All the entries below should be reproduced exactly.

* EXTRACTED ENTRIES
╭──

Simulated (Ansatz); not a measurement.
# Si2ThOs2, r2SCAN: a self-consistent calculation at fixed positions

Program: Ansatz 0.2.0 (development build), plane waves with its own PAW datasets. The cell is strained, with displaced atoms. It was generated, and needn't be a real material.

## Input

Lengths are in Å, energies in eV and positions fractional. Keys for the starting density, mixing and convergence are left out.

╰──

* ANSWER AREA
Simulated (Ansatz); not a measurement.
# Si2ThOs2, r2SCAN: a self-consistent calculation at fixed positions

Program: Ansatz 0.2.0 (development build), plane waves with its own PAW datasets. The cell is strained, with displaced atoms. It was generated, and needn't be a real material.

## Input

Lengths are in Å, energies in eV and positions fractional. Keys for the starting density, mixing and convergence are left out.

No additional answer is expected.